- Data records -
________________________

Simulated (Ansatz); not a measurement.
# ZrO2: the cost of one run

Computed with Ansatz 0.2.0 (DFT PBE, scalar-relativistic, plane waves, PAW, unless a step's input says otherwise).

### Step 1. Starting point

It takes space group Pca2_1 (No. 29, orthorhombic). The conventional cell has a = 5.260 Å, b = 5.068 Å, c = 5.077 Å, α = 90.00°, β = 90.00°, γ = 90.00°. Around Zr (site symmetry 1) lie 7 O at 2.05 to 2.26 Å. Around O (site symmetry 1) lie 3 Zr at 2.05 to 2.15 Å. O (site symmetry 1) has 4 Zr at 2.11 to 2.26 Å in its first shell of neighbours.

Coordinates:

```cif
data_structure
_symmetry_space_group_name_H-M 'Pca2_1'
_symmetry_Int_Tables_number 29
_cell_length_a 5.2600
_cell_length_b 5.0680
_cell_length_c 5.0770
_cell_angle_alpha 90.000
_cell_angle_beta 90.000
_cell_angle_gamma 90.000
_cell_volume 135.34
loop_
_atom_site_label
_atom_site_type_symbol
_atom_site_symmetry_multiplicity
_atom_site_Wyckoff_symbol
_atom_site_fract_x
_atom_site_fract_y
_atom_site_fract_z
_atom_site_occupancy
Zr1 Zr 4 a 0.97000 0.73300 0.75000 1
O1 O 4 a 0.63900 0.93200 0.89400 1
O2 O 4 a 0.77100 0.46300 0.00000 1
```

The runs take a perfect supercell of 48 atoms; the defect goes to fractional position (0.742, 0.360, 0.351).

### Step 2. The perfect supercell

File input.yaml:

________________________

- Requirement -
Taking the entries above, restate exactly those lines that fall between the line with "The runs take" and the line with "### Step 2. The perfect supercell", keeping both of those lines too.

- Exercise response -
The runs take a perfect supercell of 48 atoms; the defect goes to fractional position (0.742, 0.360, 0.351).

### Step 2. The perfect supercell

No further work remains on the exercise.